**RECORD EXCERPTS**
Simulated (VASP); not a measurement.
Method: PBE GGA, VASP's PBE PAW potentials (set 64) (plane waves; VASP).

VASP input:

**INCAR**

**REQUIREMENT**
Your task is to retype all the records above with nothing left out.

**EXERCISE ANSWER**
Simulated (VASP); not a measurement.
Method: PBE GGA, VASP's PBE PAW potentials (set 64) (plane waves; VASP).

VASP input:

**INCAR**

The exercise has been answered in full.